(ACTION ITEM):
From the first line to the last, repeat the data below exactly.

(RECORDS SHOWN):
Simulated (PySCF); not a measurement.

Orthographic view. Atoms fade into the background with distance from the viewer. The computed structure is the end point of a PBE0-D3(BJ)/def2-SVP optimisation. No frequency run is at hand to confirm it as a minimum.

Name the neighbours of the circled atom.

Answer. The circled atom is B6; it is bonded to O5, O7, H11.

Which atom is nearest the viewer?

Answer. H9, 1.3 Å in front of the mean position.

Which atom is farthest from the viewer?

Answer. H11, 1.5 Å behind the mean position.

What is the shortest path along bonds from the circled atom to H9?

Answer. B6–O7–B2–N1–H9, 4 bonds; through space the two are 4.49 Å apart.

(PROBLEM SOLUTION):
Simulated (PySCF); not a measurement.

Orthographic view. Atoms fade into the background with distance from the viewer. The computed structure is the end point of a PBE0-D3(BJ)/def2-SVP optimisation. No frequency run is at hand to confirm it as a minimum.

Name the neighbours of the circled atom.

Answer. The circled atom is B6; it is bonded to O5, O7, H11.

Which atom is nearest the viewer?

Answer. H9, 1.3 Å in front of the mean position.

Which atom is farthest from the viewer?

Answer. H11, 1.5 Å behind the mean position.

What is the shortest path along bonds from the circled atom to H9?

Answer. B6–O7–B2–N1–H9, 4 bonds; through space the two are 4.49 Å apart.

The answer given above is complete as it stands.